Restate verbatim the span of lines below between the line with "Style: ball-and-stick. Shown face on." and the line with "Question: What changed between the two?", including those two lines, and only that span.

________
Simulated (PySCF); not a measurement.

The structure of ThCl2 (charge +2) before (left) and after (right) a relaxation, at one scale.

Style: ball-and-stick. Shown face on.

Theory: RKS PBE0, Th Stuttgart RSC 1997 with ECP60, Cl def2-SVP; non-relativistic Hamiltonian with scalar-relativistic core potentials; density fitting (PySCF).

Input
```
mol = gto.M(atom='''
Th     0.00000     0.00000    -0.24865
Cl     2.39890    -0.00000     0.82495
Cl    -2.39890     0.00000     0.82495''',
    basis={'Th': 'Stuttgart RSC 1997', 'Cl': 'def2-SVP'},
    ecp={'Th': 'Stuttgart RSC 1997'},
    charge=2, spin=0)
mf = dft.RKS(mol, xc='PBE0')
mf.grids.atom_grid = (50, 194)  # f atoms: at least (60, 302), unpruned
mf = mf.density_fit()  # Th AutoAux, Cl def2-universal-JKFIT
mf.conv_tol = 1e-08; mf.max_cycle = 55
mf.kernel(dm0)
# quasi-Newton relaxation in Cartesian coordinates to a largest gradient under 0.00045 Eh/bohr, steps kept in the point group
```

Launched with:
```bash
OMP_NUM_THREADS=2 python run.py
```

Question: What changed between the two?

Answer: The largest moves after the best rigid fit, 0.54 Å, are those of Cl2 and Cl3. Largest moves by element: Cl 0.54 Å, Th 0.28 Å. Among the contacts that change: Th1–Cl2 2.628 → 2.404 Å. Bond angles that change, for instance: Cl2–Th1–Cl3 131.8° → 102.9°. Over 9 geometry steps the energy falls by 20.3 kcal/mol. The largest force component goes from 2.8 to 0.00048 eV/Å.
________

• Result:
Style: ball-and-stick. Shown face on.

Theory: RKS PBE0, Th Stuttgart RSC 1997 with ECP60, Cl def2-SVP; non-relativistic Hamiltonian with scalar-relativistic core potentials; density fitting (PySCF).

Input
```
mol = gto.M(atom='''
Th     0.00000     0.00000    -0.24865
Cl     2.39890    -0.00000     0.82495
Cl    -2.39890     0.00000     0.82495''',
    basis={'Th': 'Stuttgart RSC 1997', 'Cl': 'def2-SVP'},
    ecp={'Th': 'Stuttgart RSC 1997'},
    charge=2, spin=0)
mf = dft.RKS(mol, xc='PBE0')
mf.grids.atom_grid = (50, 194)  # f atoms: at least (60, 302), unpruned
mf = mf.density_fit()  # Th AutoAux, Cl def2-universal-JKFIT
mf.conv_tol = 1e-08; mf.max_cycle = 55
mf.kernel(dm0)
# quasi-Newton relaxation in Cartesian coordinates to a largest gradient under 0.00045 Eh/bohr, steps kept in the point group
```

Launched with:
```bash
OMP_NUM_THREADS=2 python run.py
```

Question: What changed between the two?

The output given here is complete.